» **Dataset entries**:
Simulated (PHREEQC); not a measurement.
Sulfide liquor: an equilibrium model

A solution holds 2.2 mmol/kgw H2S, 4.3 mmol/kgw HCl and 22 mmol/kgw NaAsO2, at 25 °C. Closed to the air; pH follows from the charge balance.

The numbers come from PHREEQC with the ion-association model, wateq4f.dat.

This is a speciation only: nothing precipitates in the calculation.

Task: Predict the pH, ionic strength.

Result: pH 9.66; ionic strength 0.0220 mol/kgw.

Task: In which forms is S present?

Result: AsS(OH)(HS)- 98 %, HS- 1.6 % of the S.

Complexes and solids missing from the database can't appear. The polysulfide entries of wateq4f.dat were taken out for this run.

» **Required action**: Copy the lines above exactly, beginning at the line that has "Task: Predict the pH, ionic strength." and stopping after the line that has "Result: AsS(OH)(HS)- 98", and omit the rest.

» **Task result**:
Task: Predict the pH, ionic strength.

Result: pH 9.66; ionic strength 0.0220 mol/kgw.

Task: In which forms is S present?

Result: AsS(OH)(HS)- 98 %, HS- 1.6 % of the S.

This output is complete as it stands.